### Exercise
Output only the stretch of the listing that starts at the line containing "CdF2 is run" and ends at the line containing "## Step 1: The cell of the first run", reproduced exactly with both ends.

### Data shown
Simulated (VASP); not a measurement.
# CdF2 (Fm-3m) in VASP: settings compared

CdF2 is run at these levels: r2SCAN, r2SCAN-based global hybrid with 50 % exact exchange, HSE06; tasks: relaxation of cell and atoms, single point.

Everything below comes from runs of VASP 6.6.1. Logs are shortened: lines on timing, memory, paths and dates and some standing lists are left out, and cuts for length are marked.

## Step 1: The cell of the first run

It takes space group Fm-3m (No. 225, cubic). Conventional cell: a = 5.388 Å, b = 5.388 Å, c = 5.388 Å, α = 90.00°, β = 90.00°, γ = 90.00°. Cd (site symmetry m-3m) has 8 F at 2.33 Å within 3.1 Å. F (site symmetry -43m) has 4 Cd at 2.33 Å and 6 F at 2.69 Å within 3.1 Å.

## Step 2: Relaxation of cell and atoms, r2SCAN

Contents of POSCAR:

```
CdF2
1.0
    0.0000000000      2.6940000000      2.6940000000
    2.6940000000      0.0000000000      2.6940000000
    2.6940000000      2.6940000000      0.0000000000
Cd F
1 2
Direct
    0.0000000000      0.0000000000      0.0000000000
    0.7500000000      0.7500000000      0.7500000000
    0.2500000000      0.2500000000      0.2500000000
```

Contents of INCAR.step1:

### Response box
CdF2 is run at these levels: r2SCAN, r2SCAN-based global hybrid with 50 % exact exchange, HSE06; tasks: relaxation of cell and atoms, single point.

Everything below comes from runs of VASP 6.6.1. Logs are shortened: lines on timing, memory, paths and dates and some standing lists are left out, and cuts for length are marked.

## Step 1: The cell of the first run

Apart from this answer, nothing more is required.